§

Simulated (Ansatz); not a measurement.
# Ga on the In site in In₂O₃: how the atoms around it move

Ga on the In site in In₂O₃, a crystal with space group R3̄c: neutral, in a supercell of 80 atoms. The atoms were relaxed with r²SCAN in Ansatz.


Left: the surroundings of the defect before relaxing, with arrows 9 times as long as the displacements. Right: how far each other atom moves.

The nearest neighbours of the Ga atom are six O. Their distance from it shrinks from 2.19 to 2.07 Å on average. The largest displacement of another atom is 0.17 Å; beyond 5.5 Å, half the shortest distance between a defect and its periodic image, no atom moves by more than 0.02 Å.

§

# Task item:
What the task asks for is a word-for-word repeat of the lines above, from the first through the one containing "Left: the surroundings".

# Written reply:
Simulated (Ansatz); not a measurement.
# Ga on the In site in In₂O₃: how the atoms around it move

Ga on the In site in In₂O₃, a crystal with space group R3̄c: neutral, in a supercell of 80 atoms. The atoms were relaxed with r²SCAN in Ansatz.


Left: the surroundings of the defect before relaxing, with arrows 9 times as long as the displacements. Right: how far each other atom moves.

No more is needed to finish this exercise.